▶ Data to examine:
===============
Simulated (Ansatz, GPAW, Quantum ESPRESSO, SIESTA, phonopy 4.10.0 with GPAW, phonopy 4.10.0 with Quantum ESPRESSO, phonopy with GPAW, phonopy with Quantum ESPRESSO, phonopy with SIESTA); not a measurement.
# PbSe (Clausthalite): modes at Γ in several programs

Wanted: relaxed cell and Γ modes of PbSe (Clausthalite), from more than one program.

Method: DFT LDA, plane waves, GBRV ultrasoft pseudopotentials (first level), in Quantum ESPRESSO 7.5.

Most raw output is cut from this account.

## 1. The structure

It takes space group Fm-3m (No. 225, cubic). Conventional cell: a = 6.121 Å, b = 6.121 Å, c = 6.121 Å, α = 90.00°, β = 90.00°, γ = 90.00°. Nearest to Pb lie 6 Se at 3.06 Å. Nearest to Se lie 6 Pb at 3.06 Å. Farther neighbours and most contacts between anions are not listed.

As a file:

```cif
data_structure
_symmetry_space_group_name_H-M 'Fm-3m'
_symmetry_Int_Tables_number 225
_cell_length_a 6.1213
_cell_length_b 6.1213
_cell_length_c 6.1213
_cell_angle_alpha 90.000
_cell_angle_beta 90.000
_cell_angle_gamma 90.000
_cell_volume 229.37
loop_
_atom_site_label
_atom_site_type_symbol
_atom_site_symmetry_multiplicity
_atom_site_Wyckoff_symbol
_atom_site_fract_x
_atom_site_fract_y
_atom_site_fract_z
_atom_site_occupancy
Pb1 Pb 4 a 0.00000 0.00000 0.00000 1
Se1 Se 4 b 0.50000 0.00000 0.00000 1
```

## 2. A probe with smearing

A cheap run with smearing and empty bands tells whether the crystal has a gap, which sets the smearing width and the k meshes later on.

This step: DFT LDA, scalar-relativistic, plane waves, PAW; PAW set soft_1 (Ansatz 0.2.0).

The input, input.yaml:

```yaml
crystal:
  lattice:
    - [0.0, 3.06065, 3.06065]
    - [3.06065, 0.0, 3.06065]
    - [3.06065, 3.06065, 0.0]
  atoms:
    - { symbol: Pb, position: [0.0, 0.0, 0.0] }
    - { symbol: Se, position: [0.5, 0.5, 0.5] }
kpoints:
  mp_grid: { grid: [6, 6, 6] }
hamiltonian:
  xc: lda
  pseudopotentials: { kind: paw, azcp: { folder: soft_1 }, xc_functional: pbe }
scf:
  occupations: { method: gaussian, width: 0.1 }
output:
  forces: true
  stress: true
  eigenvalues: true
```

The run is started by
===============

▶ Work item: Transcribe the records above from the line holding "# PbSe (Clausthalite): modes" down to the line holding "This step: DFT", inclusive, without adding anything.

▶ Solution:
# PbSe (Clausthalite): modes at Γ in several programs

Wanted: relaxed cell and Γ modes of PbSe (Clausthalite), from more than one program.

Method: DFT LDA, plane waves, GBRV ultrasoft pseudopotentials (first level), in Quantum ESPRESSO 7.5.

Most raw output is cut from this account.

## 1. The structure

It takes space group Fm-3m (No. 225, cubic). Conventional cell: a = 6.121 Å, b = 6.121 Å, c = 6.121 Å, α = 90.00°, β = 90.00°, γ = 90.00°. Nearest to Pb lie 6 Se at 3.06 Å. Nearest to Se lie 6 Pb at 3.06 Å. Farther neighbours and most contacts between anions are not listed.

As a file:

```cif
data_structure
_symmetry_space_group_name_H-M 'Fm-3m'
_symmetry_Int_Tables_number 225
_cell_length_a 6.1213
_cell_length_b 6.1213
_cell_length_c 6.1213
_cell_angle_alpha 90.000
_cell_angle_beta 90.000
_cell_angle_gamma 90.000
_cell_volume 229.37
loop_
_atom_site_label
_atom_site_type_symbol
_atom_site_symmetry_multiplicity
_atom_site_Wyckoff_symbol
_atom_site_fract_x
_atom_site_fract_y
_atom_site_fract_z
_atom_site_occupancy
Pb1 Pb 4 a 0.00000 0.00000 0.00000 1
Se1 Se 4 b 0.50000 0.00000 0.00000 1
```

## 2. A probe with smearing

A cheap run with smearing and empty bands tells whether the crystal has a gap, which sets the smearing width and the k meshes later on.

This step: DFT LDA, scalar-relativistic, plane waves, PAW; PAW set soft_1 (Ansatz 0.2.0).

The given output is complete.